**WORK INSTRUCTION**
In the listing that follows, the lines starting at the one containing "LuNiC2 (Amm2); total moment held at 0.4 μB." and ending at the one containing "Site moments (μB): Lu1" are to be returned exactly, both boundary lines included, and no others.

**INFORMATION SUPPLIED**

+---+

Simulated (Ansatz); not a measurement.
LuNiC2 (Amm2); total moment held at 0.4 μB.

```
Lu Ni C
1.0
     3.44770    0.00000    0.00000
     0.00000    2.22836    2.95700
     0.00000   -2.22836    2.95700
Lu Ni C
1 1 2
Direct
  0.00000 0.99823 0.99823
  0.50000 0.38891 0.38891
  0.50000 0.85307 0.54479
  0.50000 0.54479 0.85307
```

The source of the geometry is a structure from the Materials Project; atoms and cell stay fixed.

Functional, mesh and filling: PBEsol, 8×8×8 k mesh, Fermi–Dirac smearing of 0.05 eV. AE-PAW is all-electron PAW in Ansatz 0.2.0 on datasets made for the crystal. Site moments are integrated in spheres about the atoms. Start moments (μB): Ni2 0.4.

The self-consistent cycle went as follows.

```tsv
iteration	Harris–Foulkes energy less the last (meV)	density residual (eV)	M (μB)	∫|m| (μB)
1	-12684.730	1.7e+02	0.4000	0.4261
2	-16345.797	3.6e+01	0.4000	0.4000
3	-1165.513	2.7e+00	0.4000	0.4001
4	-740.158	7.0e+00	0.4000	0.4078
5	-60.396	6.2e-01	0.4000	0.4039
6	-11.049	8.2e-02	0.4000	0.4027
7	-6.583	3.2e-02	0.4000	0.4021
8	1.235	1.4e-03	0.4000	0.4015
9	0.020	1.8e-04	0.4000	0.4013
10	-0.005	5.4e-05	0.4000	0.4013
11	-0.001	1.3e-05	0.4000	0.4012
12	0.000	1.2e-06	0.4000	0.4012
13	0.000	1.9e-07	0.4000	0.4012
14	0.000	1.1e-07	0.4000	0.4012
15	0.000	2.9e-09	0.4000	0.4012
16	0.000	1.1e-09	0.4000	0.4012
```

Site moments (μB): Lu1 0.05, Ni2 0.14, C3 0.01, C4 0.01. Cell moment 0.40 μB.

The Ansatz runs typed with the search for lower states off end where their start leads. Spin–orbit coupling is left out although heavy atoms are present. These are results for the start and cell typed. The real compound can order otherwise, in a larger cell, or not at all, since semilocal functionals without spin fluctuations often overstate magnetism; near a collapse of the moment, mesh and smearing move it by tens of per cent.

+---+

**YOUR SOLUTION**
LuNiC2 (Amm2); total moment held at 0.4 μB.

```
Lu Ni C
1.0
     3.44770    0.00000    0.00000
     0.00000    2.22836    2.95700
     0.00000   -2.22836    2.95700
Lu Ni C
1 1 2
Direct
  0.00000 0.99823 0.99823
  0.50000 0.38891 0.38891
  0.50000 0.85307 0.54479
  0.50000 0.54479 0.85307
```

The source of the geometry is a structure from the Materials Project; atoms and cell stay fixed.

Functional, mesh and filling: PBEsol, 8×8×8 k mesh, Fermi–Dirac smearing of 0.05 eV. AE-PAW is all-electron PAW in Ansatz 0.2.0 on datasets made for the crystal. Site moments are integrated in spheres about the atoms. Start moments (μB): Ni2 0.4.

The self-consistent cycle went as follows.

```tsv
iteration	Harris–Foulkes energy less the last (meV)	density residual (eV)	M (μB)	∫|m| (μB)
1	-12684.730	1.7e+02	0.4000	0.4261
2	-16345.797	3.6e+01	0.4000	0.4000
3	-1165.513	2.7e+00	0.4000	0.4001
4	-740.158	7.0e+00	0.4000	0.4078
5	-60.396	6.2e-01	0.4000	0.4039
6	-11.049	8.2e-02	0.4000	0.4027
7	-6.583	3.2e-02	0.4000	0.4021
8	1.235	1.4e-03	0.4000	0.4015
9	0.020	1.8e-04	0.4000	0.4013
10	-0.005	5.4e-05	0.4000	0.4013
11	-0.001	1.3e-05	0.4000	0.4012
12	0.000	1.2e-06	0.4000	0.4012
13	0.000	1.9e-07	0.4000	0.4012
14	0.000	1.1e-07	0.4000	0.4012
15	0.000	2.9e-09	0.4000	0.4012
16	0.000	1.1e-09	0.4000	0.4012
```

Site moments (μB): Lu1 0.05, Ni2 0.14, C3 0.01, C4 0.01. Cell moment 0.40 μB.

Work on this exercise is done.